Reproduce exactly the lines of the material beneath, from the line that contains "cell in e·Å." to the line that contains "The slope, 0.538", both included, and no other lines.

****
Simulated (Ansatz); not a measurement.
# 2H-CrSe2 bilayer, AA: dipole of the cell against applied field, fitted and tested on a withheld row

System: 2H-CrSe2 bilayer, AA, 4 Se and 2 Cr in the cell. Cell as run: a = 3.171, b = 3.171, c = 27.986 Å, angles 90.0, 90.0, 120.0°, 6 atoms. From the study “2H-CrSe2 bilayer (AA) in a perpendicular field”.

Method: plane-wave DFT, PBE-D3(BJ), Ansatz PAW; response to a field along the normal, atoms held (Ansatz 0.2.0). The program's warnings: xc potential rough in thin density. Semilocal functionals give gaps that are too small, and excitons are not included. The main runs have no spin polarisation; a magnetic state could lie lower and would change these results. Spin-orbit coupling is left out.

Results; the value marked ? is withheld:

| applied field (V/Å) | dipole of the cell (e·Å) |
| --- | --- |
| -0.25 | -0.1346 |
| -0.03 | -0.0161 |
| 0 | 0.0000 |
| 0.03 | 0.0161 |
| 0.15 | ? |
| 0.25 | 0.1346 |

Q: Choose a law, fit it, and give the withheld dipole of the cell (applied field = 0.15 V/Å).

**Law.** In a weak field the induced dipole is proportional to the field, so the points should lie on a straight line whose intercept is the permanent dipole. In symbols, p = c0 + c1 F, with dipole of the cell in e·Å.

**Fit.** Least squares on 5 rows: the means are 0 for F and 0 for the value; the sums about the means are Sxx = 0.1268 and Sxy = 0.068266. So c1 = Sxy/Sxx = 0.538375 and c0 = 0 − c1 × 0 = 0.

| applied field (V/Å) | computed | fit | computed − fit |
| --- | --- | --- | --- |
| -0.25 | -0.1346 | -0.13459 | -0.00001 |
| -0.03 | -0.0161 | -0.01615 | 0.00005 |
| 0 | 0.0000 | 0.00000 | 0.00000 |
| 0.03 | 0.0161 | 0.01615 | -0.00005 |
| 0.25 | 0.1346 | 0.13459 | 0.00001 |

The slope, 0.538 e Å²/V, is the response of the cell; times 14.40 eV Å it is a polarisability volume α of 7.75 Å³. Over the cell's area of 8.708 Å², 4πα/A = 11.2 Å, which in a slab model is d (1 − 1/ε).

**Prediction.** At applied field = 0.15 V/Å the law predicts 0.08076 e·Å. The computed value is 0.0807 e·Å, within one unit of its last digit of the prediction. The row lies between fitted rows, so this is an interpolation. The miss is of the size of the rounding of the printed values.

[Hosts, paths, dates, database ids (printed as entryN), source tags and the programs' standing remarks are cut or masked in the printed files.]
****

> **ANSWER AREA**:
**Law.** In a weak field the induced dipole is proportional to the field, so the points should lie on a straight line whose intercept is the permanent dipole. In symbols, p = c0 + c1 F, with dipole of the cell in e·Å.

**Fit.** Least squares on 5 rows: the means are 0 for F and 0 for the value; the sums about the means are Sxx = 0.1268 and Sxy = 0.068266. So c1 = Sxy/Sxx = 0.538375 and c0 = 0 − c1 × 0 = 0.

| applied field (V/Å) | computed | fit | computed − fit |
| --- | --- | --- | --- |
| -0.25 | -0.1346 | -0.13459 | -0.00001 |
| -0.03 | -0.0161 | -0.01615 | 0.00005 |
| 0 | 0.0000 | 0.00000 | 0.00000 |
| 0.03 | 0.0161 | 0.01615 | -0.00005 |
| 0.25 | 0.1346 | 0.13459 | 0.00001 |

The slope, 0.538 e Å²/V, is the response of the cell; times 14.40 eV Å it is a polarisability volume α of 7.75 Å³. Over the cell's area of 8.708 Å², 4πα/A = 11.2 Å, which in a slab model is d (1 − 1/ε).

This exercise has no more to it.